═════ Entries supplied
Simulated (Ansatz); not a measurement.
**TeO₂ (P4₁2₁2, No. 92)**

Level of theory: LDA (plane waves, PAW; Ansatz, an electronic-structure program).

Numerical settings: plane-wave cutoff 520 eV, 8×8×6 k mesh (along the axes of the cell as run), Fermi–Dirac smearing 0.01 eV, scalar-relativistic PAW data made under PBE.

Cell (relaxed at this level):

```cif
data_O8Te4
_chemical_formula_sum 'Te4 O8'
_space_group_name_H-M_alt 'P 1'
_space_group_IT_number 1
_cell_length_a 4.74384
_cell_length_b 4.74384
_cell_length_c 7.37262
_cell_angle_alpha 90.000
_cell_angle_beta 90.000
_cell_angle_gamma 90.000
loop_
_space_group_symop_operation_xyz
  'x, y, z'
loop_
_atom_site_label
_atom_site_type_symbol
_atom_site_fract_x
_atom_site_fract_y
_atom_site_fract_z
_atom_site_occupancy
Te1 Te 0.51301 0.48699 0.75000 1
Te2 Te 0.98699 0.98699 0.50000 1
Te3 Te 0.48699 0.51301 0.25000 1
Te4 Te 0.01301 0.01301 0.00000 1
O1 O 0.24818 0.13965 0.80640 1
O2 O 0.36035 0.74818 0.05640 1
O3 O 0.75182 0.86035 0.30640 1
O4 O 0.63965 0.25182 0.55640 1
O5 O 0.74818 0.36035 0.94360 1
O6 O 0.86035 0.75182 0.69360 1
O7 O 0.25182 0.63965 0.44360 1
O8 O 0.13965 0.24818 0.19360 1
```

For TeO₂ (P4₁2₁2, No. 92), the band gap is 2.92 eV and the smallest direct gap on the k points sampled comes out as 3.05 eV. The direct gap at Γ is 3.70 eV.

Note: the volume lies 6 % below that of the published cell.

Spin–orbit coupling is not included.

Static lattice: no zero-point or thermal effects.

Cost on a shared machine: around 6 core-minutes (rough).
══════════

An exact copy of the lines above, from the one containing "Spin–orbit coupling is not included." through the one containing "Static lattice: no", is the whole of the answer.

Spin–orbit coupling is not included.

Static lattice: no zero-point or thermal effects.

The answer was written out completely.